Print each entry word for word.

Data provided:
+++++

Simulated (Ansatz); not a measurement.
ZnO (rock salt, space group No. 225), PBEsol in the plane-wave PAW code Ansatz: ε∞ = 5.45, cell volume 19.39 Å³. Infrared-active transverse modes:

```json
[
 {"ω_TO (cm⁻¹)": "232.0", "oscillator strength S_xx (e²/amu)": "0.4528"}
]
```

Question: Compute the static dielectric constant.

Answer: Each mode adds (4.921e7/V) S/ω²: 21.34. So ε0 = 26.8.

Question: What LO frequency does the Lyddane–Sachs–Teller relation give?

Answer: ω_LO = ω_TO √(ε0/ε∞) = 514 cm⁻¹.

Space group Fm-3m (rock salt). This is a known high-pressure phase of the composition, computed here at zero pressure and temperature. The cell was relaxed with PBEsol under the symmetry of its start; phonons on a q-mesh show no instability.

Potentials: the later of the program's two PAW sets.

+++++

Exercise answer:
Simulated (Ansatz); not a measurement.
ZnO (rock salt, space group No. 225), PBEsol in the plane-wave PAW code Ansatz: ε∞ = 5.45, cell volume 19.39 Å³. Infrared-active transverse modes:

```json
[
 {"ω_TO (cm⁻¹)": "232.0", "oscillator strength S_xx (e²/amu)": "0.4528"}
]
```

Question: Compute the static dielectric constant.

Answer: Each mode adds (4.921e7/V) S/ω²: 21.34. So ε0 = 26.8.

Question: What LO frequency does the Lyddane–Sachs–Teller relation give?

Answer: ω_LO = ω_TO √(ε0/ε∞) = 514 cm⁻¹.

Space group Fm-3m (rock salt). This is a known high-pressure phase of the composition, computed here at zero pressure and temperature. The cell was relaxed with PBEsol under the symmetry of its start; phonons on a q-mesh show no instability.

Potentials: the later of the program's two PAW sets.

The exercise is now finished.